_Given records:_
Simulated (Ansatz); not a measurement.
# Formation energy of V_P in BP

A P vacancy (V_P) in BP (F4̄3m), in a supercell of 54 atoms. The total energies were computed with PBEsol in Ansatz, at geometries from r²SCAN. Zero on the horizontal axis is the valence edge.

_Required action:_
Copy every line above without altering a word.

_Expected answer:_
Simulated (Ansatz); not a measurement.
# Formation energy of V_P in BP

A P vacancy (V_P) in BP (F4̄3m), in a supercell of 54 atoms. The total energies were computed with PBEsol in Ansatz, at geometries from r²SCAN. Zero on the horizontal axis is the valence edge.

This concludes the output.